WORK ORDER
In full and without change, transcribe the records below.

━━━━━ INFORMATION SUPPLIED

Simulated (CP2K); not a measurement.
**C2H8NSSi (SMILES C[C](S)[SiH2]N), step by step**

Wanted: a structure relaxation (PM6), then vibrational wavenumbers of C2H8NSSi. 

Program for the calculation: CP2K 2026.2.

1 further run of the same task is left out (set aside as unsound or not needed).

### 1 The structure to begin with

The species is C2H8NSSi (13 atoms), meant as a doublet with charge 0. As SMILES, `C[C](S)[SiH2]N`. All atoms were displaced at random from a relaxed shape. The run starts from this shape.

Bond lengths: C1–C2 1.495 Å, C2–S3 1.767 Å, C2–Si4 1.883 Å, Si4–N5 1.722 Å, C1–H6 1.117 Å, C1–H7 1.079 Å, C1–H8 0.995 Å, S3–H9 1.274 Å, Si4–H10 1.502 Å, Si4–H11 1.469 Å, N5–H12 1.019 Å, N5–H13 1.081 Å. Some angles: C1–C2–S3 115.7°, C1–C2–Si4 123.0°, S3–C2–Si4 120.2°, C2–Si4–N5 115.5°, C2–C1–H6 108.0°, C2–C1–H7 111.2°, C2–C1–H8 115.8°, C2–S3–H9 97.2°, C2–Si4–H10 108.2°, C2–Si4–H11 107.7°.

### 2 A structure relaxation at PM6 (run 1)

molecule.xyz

━━━━━━━━━━

WRITTEN REPLY
Simulated (CP2K); not a measurement.
**C2H8NSSi (SMILES C[C](S)[SiH2]N), step by step**

Wanted: a structure relaxation (PM6), then vibrational wavenumbers of C2H8NSSi. 

Program for the calculation: CP2K 2026.2.

1 further run of the same task is left out (set aside as unsound or not needed).

### 1 The structure to begin with

The species is C2H8NSSi (13 atoms), meant as a doublet with charge 0. As SMILES, `C[C](S)[SiH2]N`. All atoms were displaced at random from a relaxed shape. The run starts from this shape.

Bond lengths: C1–C2 1.495 Å, C2–S3 1.767 Å, C2–Si4 1.883 Å, Si4–N5 1.722 Å, C1–H6 1.117 Å, C1–H7 1.079 Å, C1–H8 0.995 Å, S3–H9 1.274 Å, Si4–H10 1.502 Å, Si4–H11 1.469 Å, N5–H12 1.019 Å, N5–H13 1.081 Å. Some angles: C1–C2–S3 115.7°, C1–C2–Si4 123.0°, S3–C2–Si4 120.2°, C2–Si4–N5 115.5°, C2–C1–H6 108.0°, C2–C1–H7 111.2°, C2–C1–H8 115.8°, C2–S3–H9 97.2°, C2–Si4–H10 108.2°, C2–Si4–H11 107.7°.

### 2 A structure relaxation at PM6 (run 1)

molecule.xyz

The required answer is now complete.